═════ PROVIDED DATA ═════
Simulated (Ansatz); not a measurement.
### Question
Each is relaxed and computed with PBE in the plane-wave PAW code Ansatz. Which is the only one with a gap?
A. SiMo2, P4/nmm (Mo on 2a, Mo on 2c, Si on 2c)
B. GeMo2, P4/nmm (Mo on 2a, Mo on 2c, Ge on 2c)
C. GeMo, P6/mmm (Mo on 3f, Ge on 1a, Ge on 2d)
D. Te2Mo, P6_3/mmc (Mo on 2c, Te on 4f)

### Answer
═════

Quote the listing in full, please, keeping every line exact.

Simulated (Ansatz); not a measurement.
### Question
Each is relaxed and computed with PBE in the plane-wave PAW code Ansatz. Which is the only one with a gap?
A. SiMo2, P4/nmm (Mo on 2a, Mo on 2c, Si on 2c)
B. GeMo2, P4/nmm (Mo on 2a, Mo on 2c, Ge on 2c)
C. GeMo, P6/mmm (Mo on 3f, Ge on 1a, Ge on 2d)
D. Te2Mo, P6_3/mmc (Mo on 2c, Te on 4f)

### Answer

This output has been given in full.